BEGIN Entries supplied

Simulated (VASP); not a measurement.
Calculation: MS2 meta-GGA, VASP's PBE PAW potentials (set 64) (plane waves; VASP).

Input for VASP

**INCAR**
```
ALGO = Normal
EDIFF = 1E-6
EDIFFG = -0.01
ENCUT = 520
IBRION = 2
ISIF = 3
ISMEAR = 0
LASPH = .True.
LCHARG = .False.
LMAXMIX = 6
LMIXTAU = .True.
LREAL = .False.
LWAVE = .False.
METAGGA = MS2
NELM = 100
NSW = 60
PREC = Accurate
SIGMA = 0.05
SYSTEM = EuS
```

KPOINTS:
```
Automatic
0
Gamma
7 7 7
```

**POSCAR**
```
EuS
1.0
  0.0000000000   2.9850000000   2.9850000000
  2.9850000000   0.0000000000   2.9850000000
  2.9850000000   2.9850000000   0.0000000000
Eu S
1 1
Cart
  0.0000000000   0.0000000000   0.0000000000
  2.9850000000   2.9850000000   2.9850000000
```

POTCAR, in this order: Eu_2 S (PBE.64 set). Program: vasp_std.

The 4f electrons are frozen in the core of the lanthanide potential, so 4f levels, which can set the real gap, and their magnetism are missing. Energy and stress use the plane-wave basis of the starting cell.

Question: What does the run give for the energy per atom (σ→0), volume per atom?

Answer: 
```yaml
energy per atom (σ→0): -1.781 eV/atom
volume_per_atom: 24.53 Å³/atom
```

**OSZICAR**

END Entries supplied

The response should reproduce every entry above exactly.

Simulated (VASP); not a measurement.
Calculation: MS2 meta-GGA, VASP's PBE PAW potentials (set 64) (plane waves; VASP).

Input for VASP

**INCAR**
```
ALGO = Normal
EDIFF = 1E-6
EDIFFG = -0.01
ENCUT = 520
IBRION = 2
ISIF = 3
ISMEAR = 0
LASPH = .True.
LCHARG = .False.
LMAXMIX = 6
LMIXTAU = .True.
LREAL = .False.
LWAVE = .False.
METAGGA = MS2
NELM = 100
NSW = 60
PREC = Accurate
SIGMA = 0.05
SYSTEM = EuS
```

KPOINTS:
```
Automatic
0
Gamma
7 7 7
```

**POSCAR**
```
EuS
1.0
  0.0000000000   2.9850000000   2.9850000000
  2.9850000000   0.0000000000   2.9850000000
  2.9850000000   2.9850000000   0.0000000000
Eu S
1 1
Cart
  0.0000000000   0.0000000000   0.0000000000
  2.9850000000   2.9850000000   2.9850000000
```

POTCAR, in this order: Eu_2 S (PBE.64 set). Program: vasp_std.

The 4f electrons are frozen in the core of the lanthanide potential, so 4f levels, which can set the real gap, and their magnetism are missing. Energy and stress use the plane-wave basis of the starting cell.

Question: What does the run give for the energy per atom (σ→0), volume per atom?

Answer: 
```yaml
energy per atom (σ→0): -1.781 eV/atom
volume_per_atom: 24.53 Å³/atom
```

**OSZICAR**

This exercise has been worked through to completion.